◆ EXERCISE:
Repeat each line of the material exactly.

───── RECORD EXCERPTS ─────
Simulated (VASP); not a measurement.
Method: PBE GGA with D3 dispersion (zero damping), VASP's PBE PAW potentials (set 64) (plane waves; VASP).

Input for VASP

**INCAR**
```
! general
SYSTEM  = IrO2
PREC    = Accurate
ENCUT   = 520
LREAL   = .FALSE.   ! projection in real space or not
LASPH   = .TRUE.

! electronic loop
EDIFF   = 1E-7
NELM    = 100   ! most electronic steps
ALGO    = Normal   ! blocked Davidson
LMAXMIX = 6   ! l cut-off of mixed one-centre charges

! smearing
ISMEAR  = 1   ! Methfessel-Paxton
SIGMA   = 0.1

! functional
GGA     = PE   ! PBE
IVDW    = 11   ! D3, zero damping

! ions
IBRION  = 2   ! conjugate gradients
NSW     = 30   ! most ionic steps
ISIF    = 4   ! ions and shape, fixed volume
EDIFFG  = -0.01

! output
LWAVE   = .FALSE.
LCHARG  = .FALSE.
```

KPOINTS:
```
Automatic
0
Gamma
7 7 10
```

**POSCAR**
─────

◆ TASK RESULT:
Simulated (VASP); not a measurement.
Method: PBE GGA with D3 dispersion (zero damping), VASP's PBE PAW potentials (set 64) (plane waves; VASP).

Input for VASP

**INCAR**
```
! general
SYSTEM  = IrO2
PREC    = Accurate
ENCUT   = 520
LREAL   = .FALSE.   ! projection in real space or not
LASPH   = .TRUE.

! electronic loop
EDIFF   = 1E-7
NELM    = 100   ! most electronic steps
ALGO    = Normal   ! blocked Davidson
LMAXMIX = 6   ! l cut-off of mixed one-centre charges

! smearing
ISMEAR  = 1   ! Methfessel-Paxton
SIGMA   = 0.1

! functional
GGA     = PE   ! PBE
IVDW    = 11   ! D3, zero damping

! ions
IBRION  = 2   ! conjugate gradients
NSW     = 30   ! most ionic steps
ISIF    = 4   ! ions and shape, fixed volume
EDIFFG  = -0.01

! output
LWAVE   = .FALSE.
LCHARG  = .FALSE.
```

KPOINTS:
```
Automatic
0
Gamma
7 7 10
```

**POSCAR**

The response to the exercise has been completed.